[ENTRIES SHOWN — start]

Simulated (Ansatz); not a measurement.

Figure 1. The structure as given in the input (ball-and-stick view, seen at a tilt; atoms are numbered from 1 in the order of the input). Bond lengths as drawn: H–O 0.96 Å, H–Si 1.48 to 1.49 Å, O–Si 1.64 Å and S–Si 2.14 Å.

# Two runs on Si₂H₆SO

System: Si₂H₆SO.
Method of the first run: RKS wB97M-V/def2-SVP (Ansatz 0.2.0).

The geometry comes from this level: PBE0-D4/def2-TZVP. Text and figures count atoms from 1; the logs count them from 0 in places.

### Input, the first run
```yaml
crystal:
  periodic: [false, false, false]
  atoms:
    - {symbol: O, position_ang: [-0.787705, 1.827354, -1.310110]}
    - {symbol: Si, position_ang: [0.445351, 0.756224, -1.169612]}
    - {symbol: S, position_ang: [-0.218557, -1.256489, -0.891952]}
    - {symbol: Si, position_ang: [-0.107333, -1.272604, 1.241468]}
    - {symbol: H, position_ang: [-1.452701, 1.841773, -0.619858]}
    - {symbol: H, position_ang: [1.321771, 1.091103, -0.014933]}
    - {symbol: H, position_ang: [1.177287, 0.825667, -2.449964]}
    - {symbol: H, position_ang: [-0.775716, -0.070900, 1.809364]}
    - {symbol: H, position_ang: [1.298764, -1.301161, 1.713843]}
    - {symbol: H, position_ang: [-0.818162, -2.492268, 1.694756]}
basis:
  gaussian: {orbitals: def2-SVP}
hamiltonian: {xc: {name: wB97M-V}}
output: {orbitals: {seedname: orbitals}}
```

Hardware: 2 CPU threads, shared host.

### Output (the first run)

[ENTRIES SHOWN — finish]

■ WORK REQUEST
Transcribe, exactly and without additions, the lines of the records above, beginning with the line that contains "Method of the" and ending with the line that contains "Hardware: 2 CPU threads, shared host.", both included.

■ WRITTEN RESPONSE
Method of the first run: RKS wB97M-V/def2-SVP (Ansatz 0.2.0).

The geometry comes from this level: PBE0-D4/def2-TZVP. Text and figures count atoms from 1; the logs count them from 0 in places.

### Input, the first run
```yaml
crystal:
  periodic: [false, false, false]
  atoms:
    - {symbol: O, position_ang: [-0.787705, 1.827354, -1.310110]}
    - {symbol: Si, position_ang: [0.445351, 0.756224, -1.169612]}
    - {symbol: S, position_ang: [-0.218557, -1.256489, -0.891952]}
    - {symbol: Si, position_ang: [-0.107333, -1.272604, 1.241468]}
    - {symbol: H, position_ang: [-1.452701, 1.841773, -0.619858]}
    - {symbol: H, position_ang: [1.321771, 1.091103, -0.014933]}
    - {symbol: H, position_ang: [1.177287, 0.825667, -2.449964]}
    - {symbol: H, position_ang: [-0.775716, -0.070900, 1.809364]}
    - {symbol: H, position_ang: [1.298764, -1.301161, 1.713843]}
    - {symbol: H, position_ang: [-0.818162, -2.492268, 1.694756]}
basis:
  gaussian: {orbitals: def2-SVP}
hamiltonian: {xc: {name: wB97M-V}}
output: {orbitals: {seedname: orbitals}}
```

Hardware: 2 CPU threads, shared host.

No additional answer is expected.